···

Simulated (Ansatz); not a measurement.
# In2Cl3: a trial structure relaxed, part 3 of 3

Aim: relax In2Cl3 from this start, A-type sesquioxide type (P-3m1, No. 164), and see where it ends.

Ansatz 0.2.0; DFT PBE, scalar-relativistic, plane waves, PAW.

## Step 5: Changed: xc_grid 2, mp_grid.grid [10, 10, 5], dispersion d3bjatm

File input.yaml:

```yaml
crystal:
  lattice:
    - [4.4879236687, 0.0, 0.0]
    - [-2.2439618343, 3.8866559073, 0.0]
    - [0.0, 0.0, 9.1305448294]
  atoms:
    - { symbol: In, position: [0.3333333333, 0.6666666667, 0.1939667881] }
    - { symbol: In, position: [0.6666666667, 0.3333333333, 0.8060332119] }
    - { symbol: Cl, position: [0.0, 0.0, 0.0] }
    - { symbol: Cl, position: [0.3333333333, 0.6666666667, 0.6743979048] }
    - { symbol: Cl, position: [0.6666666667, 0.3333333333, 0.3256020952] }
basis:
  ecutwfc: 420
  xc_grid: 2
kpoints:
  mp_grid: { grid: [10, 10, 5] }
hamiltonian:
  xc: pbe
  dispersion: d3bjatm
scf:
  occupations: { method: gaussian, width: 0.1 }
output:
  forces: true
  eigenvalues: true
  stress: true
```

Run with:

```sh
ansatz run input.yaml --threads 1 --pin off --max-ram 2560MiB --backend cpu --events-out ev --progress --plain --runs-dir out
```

···

Work item - Output the listing above word for word, from the opening line through the line that contains "## Step 5: Changed: xc_grid", and leave out everything after it.

Task solution -
Simulated (Ansatz); not a measurement.
# In2Cl3: a trial structure relaxed, part 3 of 3

Aim: relax In2Cl3 from this start, A-type sesquioxide type (P-3m1, No. 164), and see where it ends.

Ansatz 0.2.0; DFT PBE, scalar-relativistic, plane waves, PAW.

## Step 5: Changed: xc_grid 2, mp_grid.grid [10, 10, 5], dispersion d3bjatm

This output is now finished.